((

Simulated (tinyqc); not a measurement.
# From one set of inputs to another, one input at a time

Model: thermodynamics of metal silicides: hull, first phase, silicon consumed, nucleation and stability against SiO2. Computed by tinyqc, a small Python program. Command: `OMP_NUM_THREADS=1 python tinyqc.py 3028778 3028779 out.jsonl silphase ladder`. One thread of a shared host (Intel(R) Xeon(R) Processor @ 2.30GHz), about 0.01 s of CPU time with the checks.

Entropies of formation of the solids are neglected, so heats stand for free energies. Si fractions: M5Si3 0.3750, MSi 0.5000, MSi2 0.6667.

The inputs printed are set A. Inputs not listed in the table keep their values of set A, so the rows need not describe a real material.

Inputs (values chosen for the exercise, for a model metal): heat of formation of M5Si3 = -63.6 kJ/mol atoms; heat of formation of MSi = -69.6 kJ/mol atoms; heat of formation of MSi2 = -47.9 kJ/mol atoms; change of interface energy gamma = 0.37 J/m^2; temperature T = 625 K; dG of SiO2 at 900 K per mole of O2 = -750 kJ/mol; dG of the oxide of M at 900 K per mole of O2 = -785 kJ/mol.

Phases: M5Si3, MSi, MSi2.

))

Send back an exact copy of only the lines from the line with "# From one set" up to and including the line with "Model: thermodynamics of" in the data above.

Worked solution —
# From one set of inputs to another, one input at a time

Model: thermodynamics of metal silicides: hull, first phase, silicon consumed, nucleation and stability against SiO2. Computed by tinyqc, a small Python program. Command: `OMP_NUM_THREADS=1 python tinyqc.py 3028778 3028779 out.jsonl silphase ladder`. One thread of a shared host (Intel(R) Xeon(R) Processor @ 2.30GHz), about 0.01 s of CPU time with the checks.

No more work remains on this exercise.